Requirement
Exactly as written, output each record given below.

### Information given

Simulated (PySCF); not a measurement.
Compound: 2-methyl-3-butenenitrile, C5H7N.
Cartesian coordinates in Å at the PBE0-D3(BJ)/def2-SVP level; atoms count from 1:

######

Written reply
Simulated (PySCF); not a measurement.
Compound: 2-methyl-3-butenenitrile, C5H7N.
Cartesian coordinates in Å at the PBE0-D3(BJ)/def2-SVP level; atoms count from 1:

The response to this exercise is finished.